Write out, please, the lines from the beginning of the material to the line with "# Ce2Pt2Si3, PBEsol", including both ends and nothing else.

^^^^
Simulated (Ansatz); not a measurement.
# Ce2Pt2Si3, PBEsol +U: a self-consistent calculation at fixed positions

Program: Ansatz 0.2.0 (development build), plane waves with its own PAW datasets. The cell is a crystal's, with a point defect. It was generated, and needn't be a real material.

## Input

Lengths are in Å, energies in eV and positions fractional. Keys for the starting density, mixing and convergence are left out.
^^^^

■ **EXERCISE RESPONSE**:
Simulated (Ansatz); not a measurement.
# Ce2Pt2Si3, PBEsol +U: a self-consistent calculation at fixed positions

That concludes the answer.